• [DATA EXCERPTS]:
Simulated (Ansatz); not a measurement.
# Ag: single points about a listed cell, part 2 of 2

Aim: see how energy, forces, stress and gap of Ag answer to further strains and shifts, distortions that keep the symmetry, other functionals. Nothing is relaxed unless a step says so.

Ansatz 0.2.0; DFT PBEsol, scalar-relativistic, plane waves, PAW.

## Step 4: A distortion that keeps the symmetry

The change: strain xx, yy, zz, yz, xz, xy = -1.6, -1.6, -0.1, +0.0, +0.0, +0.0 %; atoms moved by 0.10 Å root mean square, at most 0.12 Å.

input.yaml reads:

• [ASSIGNED TASK]: Every line above must be reproduced exactly as it stands.

• [WRITTEN ANSWER]:
Simulated (Ansatz); not a measurement.
# Ag: single points about a listed cell, part 2 of 2

Aim: see how energy, forces, stress and gap of Ag answer to further strains and shifts, distortions that keep the symmetry, other functionals. Nothing is relaxed unless a step says so.

Ansatz 0.2.0; DFT PBEsol, scalar-relativistic, plane waves, PAW.

## Step 4: A distortion that keeps the symmetry

The change: strain xx, yy, zz, yz, xz, xy = -1.6, -1.6, -0.1, +0.0, +0.0, +0.0 %; atoms moved by 0.10 Å root mean square, at most 0.12 Å.

input.yaml reads:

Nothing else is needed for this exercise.